+++ Provided material

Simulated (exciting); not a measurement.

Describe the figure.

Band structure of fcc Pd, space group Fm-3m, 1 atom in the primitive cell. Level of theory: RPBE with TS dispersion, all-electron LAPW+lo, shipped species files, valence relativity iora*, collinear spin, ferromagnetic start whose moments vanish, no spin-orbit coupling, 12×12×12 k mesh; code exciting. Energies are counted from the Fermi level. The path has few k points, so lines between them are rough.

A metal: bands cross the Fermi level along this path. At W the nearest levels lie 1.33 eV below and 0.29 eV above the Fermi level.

++++++

» **Work order**: The output should match the records above exactly, entry for entry.

» **Response area**:
Simulated (exciting); not a measurement.

Describe the figure.

Band structure of fcc Pd, space group Fm-3m, 1 atom in the primitive cell. Level of theory: RPBE with TS dispersion, all-electron LAPW+lo, shipped species files, valence relativity iora*, collinear spin, ferromagnetic start whose moments vanish, no spin-orbit coupling, 12×12×12 k mesh; code exciting. Energies are counted from the Fermi level. The path has few k points, so lines between them are rough.

A metal: bands cross the Fermi level along this path. At W the nearest levels lie 1.33 eV below and 0.29 eV above the Fermi level.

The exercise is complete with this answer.